### Dataset entries:
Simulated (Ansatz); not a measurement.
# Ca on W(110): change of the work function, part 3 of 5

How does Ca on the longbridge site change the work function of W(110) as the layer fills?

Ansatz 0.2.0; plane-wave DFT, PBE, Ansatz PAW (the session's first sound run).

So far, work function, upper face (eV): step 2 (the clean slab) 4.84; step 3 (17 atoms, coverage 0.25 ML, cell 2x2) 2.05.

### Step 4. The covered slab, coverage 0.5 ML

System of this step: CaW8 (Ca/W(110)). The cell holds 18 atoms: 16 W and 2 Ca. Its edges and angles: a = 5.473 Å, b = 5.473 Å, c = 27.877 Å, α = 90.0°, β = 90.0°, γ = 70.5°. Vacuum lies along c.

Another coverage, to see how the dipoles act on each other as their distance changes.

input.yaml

### Activity:
Every line of the material must be duplicated exactly.

### Response:
Simulated (Ansatz); not a measurement.
# Ca on W(110): change of the work function, part 3 of 5

How does Ca on the longbridge site change the work function of W(110) as the layer fills?

Ansatz 0.2.0; plane-wave DFT, PBE, Ansatz PAW (the session's first sound run).

So far, work function, upper face (eV): step 2 (the clean slab) 4.84; step 3 (17 atoms, coverage 0.25 ML, cell 2x2) 2.05.

### Step 4. The covered slab, coverage 0.5 ML

System of this step: CaW8 (Ca/W(110)). The cell holds 18 atoms: 16 W and 2 Ca. Its edges and angles: a = 5.473 Å, b = 5.473 Å, c = 27.877 Å, α = 90.0°, β = 90.0°, γ = 70.5°. Vacuum lies along c.

Another coverage, to see how the dipoles act on each other as their distance changes.

input.yaml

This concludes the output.